### Excerpted data
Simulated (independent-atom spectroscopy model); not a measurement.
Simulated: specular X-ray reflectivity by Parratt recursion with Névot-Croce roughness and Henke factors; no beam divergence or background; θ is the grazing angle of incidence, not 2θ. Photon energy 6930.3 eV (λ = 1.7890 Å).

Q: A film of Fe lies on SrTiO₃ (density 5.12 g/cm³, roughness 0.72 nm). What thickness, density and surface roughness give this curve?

### Work order
Only the lines from the start of the data to the line holding "Simulated: specular X-ray" are wanted; return them exactly, both ends included.

### Written reply
Simulated (independent-atom spectroscopy model); not a measurement.
Simulated: specular X-ray reflectivity by Parratt recursion with Névot-Croce roughness and Henke factors; no beam divergence or background; θ is the grazing angle of incidence, not 2θ. Photon energy 6930.3 eV (λ = 1.7890 Å).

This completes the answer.